Task item -> Lines from the top of the entries down to the line with "A(k,E), top over" must be set down exactly as they stand, with both ends retained.

== Segment start ==

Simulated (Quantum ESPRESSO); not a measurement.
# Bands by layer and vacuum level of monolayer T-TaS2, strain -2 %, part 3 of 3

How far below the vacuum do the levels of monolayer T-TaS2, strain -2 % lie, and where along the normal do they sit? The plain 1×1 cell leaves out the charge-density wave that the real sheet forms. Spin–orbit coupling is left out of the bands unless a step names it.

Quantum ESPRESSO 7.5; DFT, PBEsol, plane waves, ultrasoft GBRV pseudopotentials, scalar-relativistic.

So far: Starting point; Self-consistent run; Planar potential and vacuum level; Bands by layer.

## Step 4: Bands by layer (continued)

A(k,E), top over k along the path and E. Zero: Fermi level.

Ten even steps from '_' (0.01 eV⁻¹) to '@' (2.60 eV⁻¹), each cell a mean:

== Segment end ==

Expected answer ->
Simulated (Quantum ESPRESSO); not a measurement.
# Bands by layer and vacuum level of monolayer T-TaS2, strain -2 %, part 3 of 3

How far below the vacuum do the levels of monolayer T-TaS2, strain -2 % lie, and where along the normal do they sit? The plain 1×1 cell leaves out the charge-density wave that the real sheet forms. Spin–orbit coupling is left out of the bands unless a step names it.

Quantum ESPRESSO 7.5; DFT, PBEsol, plane waves, ultrasoft GBRV pseudopotentials, scalar-relativistic.

So far: Starting point; Self-consistent run; Planar potential and vacuum level; Bands by layer.

## Step 4: Bands by layer (continued)

A(k,E), top over k along the path and E. Zero: Fermi level.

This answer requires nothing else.